WORK ORDER: Although the data below holds other lines too, output only those from the line with "Property | Result |" up to and including the line with "both signs |", exactly as they appear.

DATASET RECORDS:
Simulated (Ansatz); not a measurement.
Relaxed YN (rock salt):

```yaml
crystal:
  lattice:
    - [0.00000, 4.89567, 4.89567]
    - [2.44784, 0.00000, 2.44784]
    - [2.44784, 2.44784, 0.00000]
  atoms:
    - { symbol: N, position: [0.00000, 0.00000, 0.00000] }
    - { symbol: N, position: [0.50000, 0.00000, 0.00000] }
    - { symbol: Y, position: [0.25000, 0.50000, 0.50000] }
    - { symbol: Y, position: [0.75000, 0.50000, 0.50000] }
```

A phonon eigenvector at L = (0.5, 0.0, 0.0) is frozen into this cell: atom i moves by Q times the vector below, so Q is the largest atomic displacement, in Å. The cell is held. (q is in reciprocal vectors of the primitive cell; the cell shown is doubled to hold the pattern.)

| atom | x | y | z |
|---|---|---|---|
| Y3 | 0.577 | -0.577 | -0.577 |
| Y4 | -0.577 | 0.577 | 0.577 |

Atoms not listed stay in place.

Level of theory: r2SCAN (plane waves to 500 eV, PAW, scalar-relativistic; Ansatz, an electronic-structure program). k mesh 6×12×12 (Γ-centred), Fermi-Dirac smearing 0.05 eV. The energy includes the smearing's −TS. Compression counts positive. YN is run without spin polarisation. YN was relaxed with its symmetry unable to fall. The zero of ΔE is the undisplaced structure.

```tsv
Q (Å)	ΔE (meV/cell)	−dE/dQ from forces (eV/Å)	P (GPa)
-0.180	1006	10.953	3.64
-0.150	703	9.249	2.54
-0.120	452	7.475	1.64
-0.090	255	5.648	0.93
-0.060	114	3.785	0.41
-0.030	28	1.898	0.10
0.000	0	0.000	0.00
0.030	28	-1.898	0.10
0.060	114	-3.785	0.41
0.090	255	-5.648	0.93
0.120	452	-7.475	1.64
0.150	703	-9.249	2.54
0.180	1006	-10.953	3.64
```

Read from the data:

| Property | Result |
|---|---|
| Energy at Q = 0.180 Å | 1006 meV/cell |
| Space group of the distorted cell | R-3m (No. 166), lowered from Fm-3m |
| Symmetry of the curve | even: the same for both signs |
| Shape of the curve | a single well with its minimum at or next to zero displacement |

RESPONSE:
| Property | Result |
|---|---|
| Energy at Q = 0.180 Å | 1006 meV/cell |
| Space group of the distorted cell | R-3m (No. 166), lowered from Fm-3m |
| Symmetry of the curve | even: the same for both signs |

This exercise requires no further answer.